# Work order
Retyping the records exactly is the whole task.

═════ Dataset

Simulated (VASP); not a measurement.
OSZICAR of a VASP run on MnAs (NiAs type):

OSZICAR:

══════════

# Exercise answer
Simulated (VASP); not a measurement.
OSZICAR of a VASP run on MnAs (NiAs type):

OSZICAR:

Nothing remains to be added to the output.